▶ **LISTED ENTRIES**
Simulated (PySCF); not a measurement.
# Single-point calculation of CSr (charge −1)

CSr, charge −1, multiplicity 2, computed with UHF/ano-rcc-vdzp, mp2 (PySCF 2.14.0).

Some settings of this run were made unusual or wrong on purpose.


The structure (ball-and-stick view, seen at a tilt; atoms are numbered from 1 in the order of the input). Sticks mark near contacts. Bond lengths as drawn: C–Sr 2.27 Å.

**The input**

▶ **ASSIGNMENT**
Word for word, write out all of the data above.

▶ **EXERCISE RESPONSE**
Simulated (PySCF); not a measurement.
# Single-point calculation of CSr (charge −1)

CSr, charge −1, multiplicity 2, computed with UHF/ano-rcc-vdzp, mp2 (PySCF 2.14.0).

Some settings of this run were made unusual or wrong on purpose.


The structure (ball-and-stick view, seen at a tilt; atoms are numbered from 1 in the order of the input). Sticks mark near contacts. Bond lengths as drawn: C–Sr 2.27 Å.

**The input**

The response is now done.